********

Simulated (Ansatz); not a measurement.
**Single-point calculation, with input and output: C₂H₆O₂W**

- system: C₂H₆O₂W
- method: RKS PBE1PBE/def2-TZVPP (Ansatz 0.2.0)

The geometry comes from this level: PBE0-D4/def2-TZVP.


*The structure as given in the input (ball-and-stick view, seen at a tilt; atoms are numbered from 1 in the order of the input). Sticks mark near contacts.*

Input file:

********

**BRIEF:** Each line above must be returned exactly as written.

**WRITTEN SOLUTION:**
Simulated (Ansatz); not a measurement.
**Single-point calculation, with input and output: C₂H₆O₂W**

- system: C₂H₆O₂W
- method: RKS PBE1PBE/def2-TZVPP (Ansatz 0.2.0)

The geometry comes from this level: PBE0-D4/def2-TZVP.


*The structure as given in the input (ball-and-stick view, seen at a tilt; atoms are numbered from 1 in the order of the input). Sticks mark near contacts.*

Input file:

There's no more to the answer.